Provided material below:

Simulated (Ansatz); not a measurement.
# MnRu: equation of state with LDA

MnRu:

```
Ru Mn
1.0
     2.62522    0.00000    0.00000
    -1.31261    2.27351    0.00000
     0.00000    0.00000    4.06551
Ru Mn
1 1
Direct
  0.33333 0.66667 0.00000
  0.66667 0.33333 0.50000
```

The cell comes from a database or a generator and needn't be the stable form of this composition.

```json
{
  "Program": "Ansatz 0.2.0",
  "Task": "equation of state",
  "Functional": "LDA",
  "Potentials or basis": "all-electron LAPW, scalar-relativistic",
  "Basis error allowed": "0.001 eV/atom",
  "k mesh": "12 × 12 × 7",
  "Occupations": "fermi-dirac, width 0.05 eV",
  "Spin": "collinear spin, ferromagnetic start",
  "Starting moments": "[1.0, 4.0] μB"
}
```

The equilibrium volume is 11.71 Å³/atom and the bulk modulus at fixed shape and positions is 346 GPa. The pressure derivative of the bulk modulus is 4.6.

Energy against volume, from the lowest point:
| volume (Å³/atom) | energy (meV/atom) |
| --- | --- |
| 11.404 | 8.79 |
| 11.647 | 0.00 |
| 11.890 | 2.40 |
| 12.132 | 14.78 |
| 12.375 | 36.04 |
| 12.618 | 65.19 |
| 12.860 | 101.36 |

End of Provided material.

→ **Task item**:
Copy out each line of the material above, word for word, from the first down to the line containing "12.618 | 65.19 |". Add nothing.

→ **Expected answer**:
Simulated (Ansatz); not a measurement.
# MnRu: equation of state with LDA

MnRu:

```
Ru Mn
1.0
     2.62522    0.00000    0.00000
    -1.31261    2.27351    0.00000
     0.00000    0.00000    4.06551
Ru Mn
1 1
Direct
  0.33333 0.66667 0.00000
  0.66667 0.33333 0.50000
```

The cell comes from a database or a generator and needn't be the stable form of this composition.

```json
{
  "Program": "Ansatz 0.2.0",
  "Task": "equation of state",
  "Functional": "LDA",
  "Potentials or basis": "all-electron LAPW, scalar-relativistic",
  "Basis error allowed": "0.001 eV/atom",
  "k mesh": "12 × 12 × 7",
  "Occupations": "fermi-dirac, width 0.05 eV",
  "Spin": "collinear spin, ferromagnetic start",
  "Starting moments": "[1.0, 4.0] μB"
}
```

The equilibrium volume is 11.71 Å³/atom and the bulk modulus at fixed shape and positions is 346 GPa. The pressure derivative of the bulk modulus is 4.6.

Energy against volume, from the lowest point:
| volume (Å³/atom) | energy (meV/atom) |
| --- | --- |
| 11.404 | 8.79 |
| 11.647 | 0.00 |
| 11.890 | 2.40 |
| 12.132 | 14.78 |
| 12.375 | 36.04 |
| 12.618 | 65.19 |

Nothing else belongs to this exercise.